▶ [SUPPLIED DATA]
-*-

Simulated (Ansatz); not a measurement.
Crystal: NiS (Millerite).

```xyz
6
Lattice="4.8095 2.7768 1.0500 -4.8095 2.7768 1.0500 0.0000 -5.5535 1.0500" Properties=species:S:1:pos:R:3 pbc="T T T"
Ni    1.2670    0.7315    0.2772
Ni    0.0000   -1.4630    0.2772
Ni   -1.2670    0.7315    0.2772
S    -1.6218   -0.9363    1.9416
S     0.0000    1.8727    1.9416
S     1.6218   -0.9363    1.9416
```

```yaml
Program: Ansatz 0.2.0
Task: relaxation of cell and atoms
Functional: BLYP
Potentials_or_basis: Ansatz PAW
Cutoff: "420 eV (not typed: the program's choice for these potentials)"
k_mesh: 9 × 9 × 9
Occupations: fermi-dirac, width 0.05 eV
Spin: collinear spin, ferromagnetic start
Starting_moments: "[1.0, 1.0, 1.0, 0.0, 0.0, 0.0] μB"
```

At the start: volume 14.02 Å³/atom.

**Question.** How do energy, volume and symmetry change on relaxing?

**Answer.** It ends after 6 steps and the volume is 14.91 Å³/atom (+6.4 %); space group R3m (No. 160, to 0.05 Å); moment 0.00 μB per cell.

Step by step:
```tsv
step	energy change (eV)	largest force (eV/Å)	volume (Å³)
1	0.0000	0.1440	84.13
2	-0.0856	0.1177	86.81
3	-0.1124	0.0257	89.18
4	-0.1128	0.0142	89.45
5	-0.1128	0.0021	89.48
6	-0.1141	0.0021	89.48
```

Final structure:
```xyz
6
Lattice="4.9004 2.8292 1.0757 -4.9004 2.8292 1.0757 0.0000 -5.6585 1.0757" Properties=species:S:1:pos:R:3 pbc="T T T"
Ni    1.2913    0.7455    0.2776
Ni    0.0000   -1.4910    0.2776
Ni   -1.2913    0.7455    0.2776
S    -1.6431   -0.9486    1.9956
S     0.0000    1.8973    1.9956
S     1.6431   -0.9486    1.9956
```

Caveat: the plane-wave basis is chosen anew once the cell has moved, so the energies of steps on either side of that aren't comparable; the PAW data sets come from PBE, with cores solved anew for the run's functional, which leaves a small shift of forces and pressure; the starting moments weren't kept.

-*-

▶ [WORK ITEM] Only the lines from the beginning of the listing through the line containing "change on relaxing?" are wanted, each restated word for word.

▶ [TASK OUTPUT]
Simulated (Ansatz); not a measurement.
Crystal: NiS (Millerite).

```xyz
6
Lattice="4.8095 2.7768 1.0500 -4.8095 2.7768 1.0500 0.0000 -5.5535 1.0500" Properties=species:S:1:pos:R:3 pbc="T T T"
Ni    1.2670    0.7315    0.2772
Ni    0.0000   -1.4630    0.2772
Ni   -1.2670    0.7315    0.2772
S    -1.6218   -0.9363    1.9416
S     0.0000    1.8727    1.9416
S     1.6218   -0.9363    1.9416
```

```yaml
Program: Ansatz 0.2.0
Task: relaxation of cell and atoms
Functional: BLYP
Potentials_or_basis: Ansatz PAW
Cutoff: "420 eV (not typed: the program's choice for these potentials)"
k_mesh: 9 × 9 × 9
Occupations: fermi-dirac, width 0.05 eV
Spin: collinear spin, ferromagnetic start
Starting_moments: "[1.0, 1.0, 1.0, 0.0, 0.0, 0.0] μB"
```

At the start: volume 14.02 Å³/atom.

**Question.** How do energy, volume and symmetry change on relaxing?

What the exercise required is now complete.